DATA SUPPLIED:
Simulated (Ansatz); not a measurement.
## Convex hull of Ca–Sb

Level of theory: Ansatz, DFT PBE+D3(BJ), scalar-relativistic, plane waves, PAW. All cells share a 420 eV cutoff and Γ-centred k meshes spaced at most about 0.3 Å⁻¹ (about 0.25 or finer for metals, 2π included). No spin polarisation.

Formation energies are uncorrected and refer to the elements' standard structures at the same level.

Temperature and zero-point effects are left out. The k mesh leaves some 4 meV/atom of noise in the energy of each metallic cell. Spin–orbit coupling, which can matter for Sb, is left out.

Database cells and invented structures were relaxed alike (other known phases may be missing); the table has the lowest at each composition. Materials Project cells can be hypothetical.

REQUIRED ACTION: The records given above are to be repeated in full, exactly.

EXPECTED ANSWER:
Simulated (Ansatz); not a measurement.
## Convex hull of Ca–Sb

Level of theory: Ansatz, DFT PBE+D3(BJ), scalar-relativistic, plane waves, PAW. All cells share a 420 eV cutoff and Γ-centred k meshes spaced at most about 0.3 Å⁻¹ (about 0.25 or finer for metals, 2π included). No spin polarisation.

Formation energies are uncorrected and refer to the elements' standard structures at the same level.

Temperature and zero-point effects are left out. The k mesh leaves some 4 meV/atom of noise in the energy of each metallic cell. Spin–orbit coupling, which can matter for Sb, is left out.

Database cells and invented structures were relaxed alike (other known phases may be missing); the table has the lowest at each composition. Materials Project cells can be hypothetical.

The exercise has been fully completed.